☆ ☆ ☆ ☆ ☆

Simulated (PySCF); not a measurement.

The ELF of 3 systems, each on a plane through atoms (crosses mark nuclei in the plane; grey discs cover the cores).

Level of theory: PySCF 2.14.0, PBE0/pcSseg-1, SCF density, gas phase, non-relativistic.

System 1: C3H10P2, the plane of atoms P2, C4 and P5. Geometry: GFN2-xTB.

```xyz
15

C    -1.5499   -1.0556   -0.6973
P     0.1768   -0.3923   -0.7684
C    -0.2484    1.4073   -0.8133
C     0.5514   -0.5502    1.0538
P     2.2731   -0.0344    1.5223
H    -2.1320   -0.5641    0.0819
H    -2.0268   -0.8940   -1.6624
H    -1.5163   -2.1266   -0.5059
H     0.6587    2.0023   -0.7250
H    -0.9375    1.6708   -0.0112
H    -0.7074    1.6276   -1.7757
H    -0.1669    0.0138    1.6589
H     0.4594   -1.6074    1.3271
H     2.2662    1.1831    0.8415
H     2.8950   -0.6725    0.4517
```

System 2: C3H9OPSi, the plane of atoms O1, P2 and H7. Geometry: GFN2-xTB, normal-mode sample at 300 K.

☆ ☆ ☆ ☆ ☆

### BRIEF:
Repeat the whole listing above, word for word.

### EXPECTED ANSWER:
Simulated (PySCF); not a measurement.

The ELF of 3 systems, each on a plane through atoms (crosses mark nuclei in the plane; grey discs cover the cores).

Level of theory: PySCF 2.14.0, PBE0/pcSseg-1, SCF density, gas phase, non-relativistic.

System 1: C3H10P2, the plane of atoms P2, C4 and P5. Geometry: GFN2-xTB.

```xyz
15

C    -1.5499   -1.0556   -0.6973
P     0.1768   -0.3923   -0.7684
C    -0.2484    1.4073   -0.8133
C     0.5514   -0.5502    1.0538
P     2.2731   -0.0344    1.5223
H    -2.1320   -0.5641    0.0819
H    -2.0268   -0.8940   -1.6624
H    -1.5163   -2.1266   -0.5059
H     0.6587    2.0023   -0.7250
H    -0.9375    1.6708   -0.0112
H    -0.7074    1.6276   -1.7757
H    -0.1669    0.0138    1.6589
H     0.4594   -1.6074    1.3271
H     2.2662    1.1831    0.8415
H     2.8950   -0.6725    0.4517
```

System 2: C3H9OPSi, the plane of atoms O1, P2 and H7. Geometry: GFN2-xTB, normal-mode sample at 300 K.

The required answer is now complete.